Requirement
Those lines of the material below that fall between its first line and the line with "along the sweep.**", both included, are to be repeated exactly.

Information provided
● ● ● ● ● ● ●

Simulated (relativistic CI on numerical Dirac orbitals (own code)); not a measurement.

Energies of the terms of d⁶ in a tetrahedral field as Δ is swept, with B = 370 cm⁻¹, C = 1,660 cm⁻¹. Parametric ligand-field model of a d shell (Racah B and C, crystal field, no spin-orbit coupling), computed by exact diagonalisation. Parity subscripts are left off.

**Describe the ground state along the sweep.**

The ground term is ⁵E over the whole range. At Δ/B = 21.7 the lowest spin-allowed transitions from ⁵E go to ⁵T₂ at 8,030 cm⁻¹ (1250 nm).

● ● ● ● ● ● ●

Answer box
Simulated (relativistic CI on numerical Dirac orbitals (own code)); not a measurement.

Energies of the terms of d⁶ in a tetrahedral field as Δ is swept, with B = 370 cm⁻¹, C = 1,660 cm⁻¹. Parametric ligand-field model of a d shell (Racah B and C, crystal field, no spin-orbit coupling), computed by exact diagonalisation. Parity subscripts are left off.

**Describe the ground state along the sweep.**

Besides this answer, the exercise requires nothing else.